* [WORK ORDER]
Using the entries that follow, write out the line containing "So far, least", the line containing "### 16. Bands", and every line between them, exactly and nothing else.

* [RECORD EXTRACTS]
- - -

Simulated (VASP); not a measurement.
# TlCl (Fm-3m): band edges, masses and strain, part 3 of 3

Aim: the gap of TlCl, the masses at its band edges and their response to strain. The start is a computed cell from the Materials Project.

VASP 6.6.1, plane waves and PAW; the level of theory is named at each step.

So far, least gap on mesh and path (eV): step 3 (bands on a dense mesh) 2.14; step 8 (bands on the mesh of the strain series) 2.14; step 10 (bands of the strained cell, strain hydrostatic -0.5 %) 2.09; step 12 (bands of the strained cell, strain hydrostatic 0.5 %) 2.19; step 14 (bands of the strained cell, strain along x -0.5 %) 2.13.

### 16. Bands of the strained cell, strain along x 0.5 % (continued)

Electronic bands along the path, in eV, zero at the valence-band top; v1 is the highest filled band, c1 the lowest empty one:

- - -

* [EXERCISE OUTPUT]
So far, least gap on mesh and path (eV): step 3 (bands on a dense mesh) 2.14; step 8 (bands on the mesh of the strain series) 2.14; step 10 (bands of the strained cell, strain hydrostatic -0.5 %) 2.09; step 12 (bands of the strained cell, strain hydrostatic 0.5 %) 2.19; step 14 (bands of the strained cell, strain along x -0.5 %) 2.13.

### 16. Bands of the strained cell, strain along x 0.5 % (continued)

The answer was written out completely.